» ACTION ITEM
Output the data below exactly.

*-*-*

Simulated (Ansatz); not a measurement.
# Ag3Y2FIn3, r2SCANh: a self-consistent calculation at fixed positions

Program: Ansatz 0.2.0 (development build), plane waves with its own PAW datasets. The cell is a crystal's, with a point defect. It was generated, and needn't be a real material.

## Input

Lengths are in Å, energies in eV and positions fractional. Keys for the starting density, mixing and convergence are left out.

*-*-*

» TASK SOLUTION
Simulated (Ansatz); not a measurement.
# Ag3Y2FIn3, r2SCANh: a self-consistent calculation at fixed positions

Program: Ansatz 0.2.0 (development build), plane waves with its own PAW datasets. The cell is a crystal's, with a point defect. It was generated, and needn't be a real material.

## Input

Lengths are in Å, energies in eV and positions fractional. Keys for the starting density, mixing and convergence are left out.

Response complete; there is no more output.